→ WORK INSTRUCTION: Reproduce the listing below exactly, from its first line down to and including the line with "The cell was".

== EXTRACTED ENTRIES

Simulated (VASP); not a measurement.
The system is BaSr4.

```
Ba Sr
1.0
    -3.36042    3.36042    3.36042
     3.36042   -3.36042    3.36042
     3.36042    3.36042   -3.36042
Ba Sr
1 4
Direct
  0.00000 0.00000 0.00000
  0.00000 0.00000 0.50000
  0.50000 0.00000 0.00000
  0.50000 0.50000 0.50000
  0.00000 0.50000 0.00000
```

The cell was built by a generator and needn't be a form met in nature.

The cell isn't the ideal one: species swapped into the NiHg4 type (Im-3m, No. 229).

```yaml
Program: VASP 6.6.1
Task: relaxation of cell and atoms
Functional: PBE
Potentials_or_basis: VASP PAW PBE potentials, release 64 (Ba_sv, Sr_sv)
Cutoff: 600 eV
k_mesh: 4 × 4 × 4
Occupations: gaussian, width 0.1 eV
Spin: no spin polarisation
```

====

→ EXERCISE OUTPUT:
Simulated (VASP); not a measurement.
The system is BaSr4.

```
Ba Sr
1.0
    -3.36042    3.36042    3.36042
     3.36042   -3.36042    3.36042
     3.36042    3.36042   -3.36042
Ba Sr
1 4
Direct
  0.00000 0.00000 0.00000
  0.00000 0.00000 0.50000
  0.50000 0.00000 0.00000
  0.50000 0.50000 0.50000
  0.00000 0.50000 0.00000
```

The cell was built by a generator and needn't be a form met in nature.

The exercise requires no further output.